#### Data shown:
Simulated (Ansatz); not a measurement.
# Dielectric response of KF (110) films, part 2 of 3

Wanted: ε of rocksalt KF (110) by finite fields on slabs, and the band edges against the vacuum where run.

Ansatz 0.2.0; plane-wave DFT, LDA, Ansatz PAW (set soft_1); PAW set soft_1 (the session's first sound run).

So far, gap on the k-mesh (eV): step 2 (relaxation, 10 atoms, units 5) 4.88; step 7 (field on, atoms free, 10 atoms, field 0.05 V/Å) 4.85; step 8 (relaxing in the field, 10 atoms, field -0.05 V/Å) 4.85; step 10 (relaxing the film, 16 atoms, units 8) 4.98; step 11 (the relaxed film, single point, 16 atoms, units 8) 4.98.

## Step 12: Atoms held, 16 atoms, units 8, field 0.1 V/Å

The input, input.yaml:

#### Brief:
Reproduce only the lines above, starting at the line with "# Dielectric response" and ending at the line with "Ansatz 0.2.0; plane-wave", exactly as written.

#### Reply:
# Dielectric response of KF (110) films, part 2 of 3

Wanted: ε of rocksalt KF (110) by finite fields on slabs, and the band edges against the vacuum where run.

Ansatz 0.2.0; plane-wave DFT, LDA, Ansatz PAW (set soft_1); PAW set soft_1 (the session's first sound run).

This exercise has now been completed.